··· Available data

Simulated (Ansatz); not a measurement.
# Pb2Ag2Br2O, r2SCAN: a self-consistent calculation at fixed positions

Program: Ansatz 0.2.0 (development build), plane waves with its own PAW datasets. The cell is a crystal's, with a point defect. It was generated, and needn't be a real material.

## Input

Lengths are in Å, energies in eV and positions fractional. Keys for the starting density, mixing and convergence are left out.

······

Assigned task: Keep every word as given and return the full listing.

Task output:
Simulated (Ansatz); not a measurement.
# Pb2Ag2Br2O, r2SCAN: a self-consistent calculation at fixed positions

Program: Ansatz 0.2.0 (development build), plane waves with its own PAW datasets. The cell is a crystal's, with a point defect. It was generated, and needn't be a real material.

## Input

Lengths are in Å, energies in eV and positions fractional. Keys for the starting density, mixing and convergence are left out.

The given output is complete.